Work order >>
Set all the entries down again, unaltered.

Excerpted records >>
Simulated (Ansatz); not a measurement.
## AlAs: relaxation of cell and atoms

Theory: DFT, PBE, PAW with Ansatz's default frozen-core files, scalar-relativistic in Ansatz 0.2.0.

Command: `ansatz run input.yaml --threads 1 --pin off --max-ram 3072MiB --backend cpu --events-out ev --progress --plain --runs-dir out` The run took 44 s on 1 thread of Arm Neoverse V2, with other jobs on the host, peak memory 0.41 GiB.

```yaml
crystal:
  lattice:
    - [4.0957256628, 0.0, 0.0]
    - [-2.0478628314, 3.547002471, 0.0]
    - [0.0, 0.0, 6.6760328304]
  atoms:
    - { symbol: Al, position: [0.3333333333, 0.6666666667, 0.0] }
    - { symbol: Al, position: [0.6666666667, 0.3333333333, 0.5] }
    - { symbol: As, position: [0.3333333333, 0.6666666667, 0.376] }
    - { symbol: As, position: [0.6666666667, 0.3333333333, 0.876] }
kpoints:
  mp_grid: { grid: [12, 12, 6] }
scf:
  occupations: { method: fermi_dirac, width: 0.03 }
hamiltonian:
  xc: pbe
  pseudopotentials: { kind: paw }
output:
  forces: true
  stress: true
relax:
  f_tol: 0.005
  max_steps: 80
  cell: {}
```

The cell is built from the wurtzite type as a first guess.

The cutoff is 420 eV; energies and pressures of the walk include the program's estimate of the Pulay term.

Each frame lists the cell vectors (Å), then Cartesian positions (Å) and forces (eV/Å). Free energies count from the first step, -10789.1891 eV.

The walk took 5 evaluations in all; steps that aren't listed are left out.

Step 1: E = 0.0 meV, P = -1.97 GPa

Worked solution >>
Simulated (Ansatz); not a measurement.
## AlAs: relaxation of cell and atoms

Theory: DFT, PBE, PAW with Ansatz's default frozen-core files, scalar-relativistic in Ansatz 0.2.0.

Command: `ansatz run input.yaml --threads 1 --pin off --max-ram 3072MiB --backend cpu --events-out ev --progress --plain --runs-dir out` The run took 44 s on 1 thread of Arm Neoverse V2, with other jobs on the host, peak memory 0.41 GiB.

```yaml
crystal:
  lattice:
    - [4.0957256628, 0.0, 0.0]
    - [-2.0478628314, 3.547002471, 0.0]
    - [0.0, 0.0, 6.6760328304]
  atoms:
    - { symbol: Al, position: [0.3333333333, 0.6666666667, 0.0] }
    - { symbol: Al, position: [0.6666666667, 0.3333333333, 0.5] }
    - { symbol: As, position: [0.3333333333, 0.6666666667, 0.376] }
    - { symbol: As, position: [0.6666666667, 0.3333333333, 0.876] }
kpoints:
  mp_grid: { grid: [12, 12, 6] }
scf:
  occupations: { method: fermi_dirac, width: 0.03 }
hamiltonian:
  xc: pbe
  pseudopotentials: { kind: paw }
output:
  forces: true
  stress: true
relax:
  f_tol: 0.005
  max_steps: 80
  cell: {}
```

The cell is built from the wurtzite type as a first guess.

The cutoff is 420 eV; energies and pressures of the walk include the program's estimate of the Pulay term.

Each frame lists the cell vectors (Å), then Cartesian positions (Å) and forces (eV/Å). Free energies count from the first step, -10789.1891 eV.

The walk took 5 evaluations in all; steps that aren't listed are left out.

Step 1: E = 0.0 meV, P = -1.97 GPa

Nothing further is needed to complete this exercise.